## EXERCISE
Write out every line below with no difference at all.

## SUPPLIED MATERIAL
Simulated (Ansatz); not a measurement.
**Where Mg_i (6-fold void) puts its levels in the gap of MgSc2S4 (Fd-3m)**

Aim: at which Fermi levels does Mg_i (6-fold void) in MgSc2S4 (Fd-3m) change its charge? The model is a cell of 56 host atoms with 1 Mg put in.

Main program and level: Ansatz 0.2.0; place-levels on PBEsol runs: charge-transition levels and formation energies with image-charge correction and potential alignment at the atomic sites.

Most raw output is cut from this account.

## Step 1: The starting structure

## EXERCISE RESULT
Simulated (Ansatz); not a measurement.
**Where Mg_i (6-fold void) puts its levels in the gap of MgSc2S4 (Fd-3m)**

Aim: at which Fermi levels does Mg_i (6-fold void) in MgSc2S4 (Fd-3m) change its charge? The model is a cell of 56 host atoms with 1 Mg put in.

Main program and level: Ansatz 0.2.0; place-levels on PBEsol runs: charge-transition levels and formation energies with image-charge correction and potential alignment at the atomic sites.

Most raw output is cut from this account.

## Step 1: The starting structure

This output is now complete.